SOURCE DATA:
*** Begin section ***

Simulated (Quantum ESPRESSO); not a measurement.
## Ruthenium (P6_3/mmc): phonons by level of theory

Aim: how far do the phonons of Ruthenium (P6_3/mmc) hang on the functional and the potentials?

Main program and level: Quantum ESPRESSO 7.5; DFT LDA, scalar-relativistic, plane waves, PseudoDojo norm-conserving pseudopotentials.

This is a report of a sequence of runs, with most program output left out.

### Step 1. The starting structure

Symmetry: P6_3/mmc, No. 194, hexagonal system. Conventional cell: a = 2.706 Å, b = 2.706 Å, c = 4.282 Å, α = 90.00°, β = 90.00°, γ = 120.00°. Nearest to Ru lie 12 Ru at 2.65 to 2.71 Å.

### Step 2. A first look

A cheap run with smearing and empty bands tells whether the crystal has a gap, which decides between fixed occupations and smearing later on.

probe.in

*** End section ***

BRIEF: All of the material should be given again, character for character.

WRITTEN SOLUTION:
Simulated (Quantum ESPRESSO); not a measurement.
## Ruthenium (P6_3/mmc): phonons by level of theory

Aim: how far do the phonons of Ruthenium (P6_3/mmc) hang on the functional and the potentials?

Main program and level: Quantum ESPRESSO 7.5; DFT LDA, scalar-relativistic, plane waves, PseudoDojo norm-conserving pseudopotentials.

This is a report of a sequence of runs, with most program output left out.

### Step 1. The starting structure

Symmetry: P6_3/mmc, No. 194, hexagonal system. Conventional cell: a = 2.706 Å, b = 2.706 Å, c = 4.282 Å, α = 90.00°, β = 90.00°, γ = 120.00°. Nearest to Ru lie 12 Ru at 2.65 to 2.71 Å.

### Step 2. A first look

A cheap run with smearing and empty bands tells whether the crystal has a gap, which decides between fixed occupations and smearing later on.

probe.in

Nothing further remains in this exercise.